→ **DATASET EXTRACT**
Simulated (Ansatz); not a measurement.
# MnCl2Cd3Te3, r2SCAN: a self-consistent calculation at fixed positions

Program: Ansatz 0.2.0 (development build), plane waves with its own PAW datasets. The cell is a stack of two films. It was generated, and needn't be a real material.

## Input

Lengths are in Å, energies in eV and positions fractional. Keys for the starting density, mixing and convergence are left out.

→ **WORK INSTRUCTION**
Would you please transcribe the lines above exactly, starting with the first line of the material and ending with the line that has "Program: Ansatz 0.2.0"?

→ **RESPONSE**
Simulated (Ansatz); not a measurement.
# MnCl2Cd3Te3, r2SCAN: a self-consistent calculation at fixed positions

Program: Ansatz 0.2.0 (development build), plane waves with its own PAW datasets. The cell is a stack of two films. It was generated, and needn't be a real material.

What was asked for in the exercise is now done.